::::::::::

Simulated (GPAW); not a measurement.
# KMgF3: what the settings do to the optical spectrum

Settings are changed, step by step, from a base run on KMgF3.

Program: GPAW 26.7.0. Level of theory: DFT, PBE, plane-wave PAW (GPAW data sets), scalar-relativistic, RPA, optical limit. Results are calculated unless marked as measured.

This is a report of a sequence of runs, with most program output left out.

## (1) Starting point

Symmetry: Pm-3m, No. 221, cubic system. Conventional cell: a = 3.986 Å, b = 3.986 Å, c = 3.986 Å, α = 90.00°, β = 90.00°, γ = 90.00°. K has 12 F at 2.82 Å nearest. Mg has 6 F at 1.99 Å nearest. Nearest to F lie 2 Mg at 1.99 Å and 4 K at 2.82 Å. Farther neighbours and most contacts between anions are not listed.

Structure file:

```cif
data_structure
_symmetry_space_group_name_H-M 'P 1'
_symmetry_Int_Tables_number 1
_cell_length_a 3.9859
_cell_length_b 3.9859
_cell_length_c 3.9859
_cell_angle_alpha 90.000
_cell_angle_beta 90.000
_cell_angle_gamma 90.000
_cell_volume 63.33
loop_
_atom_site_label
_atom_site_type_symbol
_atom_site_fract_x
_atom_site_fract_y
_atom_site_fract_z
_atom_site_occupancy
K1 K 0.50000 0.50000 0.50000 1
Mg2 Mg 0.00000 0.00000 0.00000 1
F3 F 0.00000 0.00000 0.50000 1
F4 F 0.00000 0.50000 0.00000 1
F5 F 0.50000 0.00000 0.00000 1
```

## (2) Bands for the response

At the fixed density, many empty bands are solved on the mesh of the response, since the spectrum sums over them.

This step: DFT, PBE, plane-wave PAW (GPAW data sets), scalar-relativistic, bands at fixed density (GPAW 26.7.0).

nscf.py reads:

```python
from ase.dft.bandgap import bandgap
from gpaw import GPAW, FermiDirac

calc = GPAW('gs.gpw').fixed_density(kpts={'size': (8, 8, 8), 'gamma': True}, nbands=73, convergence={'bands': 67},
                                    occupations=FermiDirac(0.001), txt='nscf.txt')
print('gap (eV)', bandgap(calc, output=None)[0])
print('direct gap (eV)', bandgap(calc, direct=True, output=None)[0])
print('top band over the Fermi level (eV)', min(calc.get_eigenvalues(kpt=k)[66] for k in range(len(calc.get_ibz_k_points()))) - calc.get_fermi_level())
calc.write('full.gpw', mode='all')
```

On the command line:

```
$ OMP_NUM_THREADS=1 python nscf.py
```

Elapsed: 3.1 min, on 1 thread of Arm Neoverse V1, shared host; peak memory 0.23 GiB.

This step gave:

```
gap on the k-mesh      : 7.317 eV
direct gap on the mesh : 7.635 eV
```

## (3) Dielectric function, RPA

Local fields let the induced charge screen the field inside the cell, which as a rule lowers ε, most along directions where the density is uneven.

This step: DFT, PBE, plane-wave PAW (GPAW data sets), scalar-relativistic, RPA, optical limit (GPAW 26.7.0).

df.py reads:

::::::::::

**Action item**
Could you reproduce exactly the lines of the entries above, from the one with "Elapsed: 3.1 min, on" through the one with "Local fields let", and nothing else?

**Written solution**
Elapsed: 3.1 min, on 1 thread of Arm Neoverse V1, shared host; peak memory 0.23 GiB.

This step gave:

```
gap on the k-mesh      : 7.317 eV
direct gap on the mesh : 7.635 eV
```

## (3) Dielectric function, RPA

Local fields let the induced charge screen the field inside the cell, which as a rule lowers ε, most along directions where the density is uneven.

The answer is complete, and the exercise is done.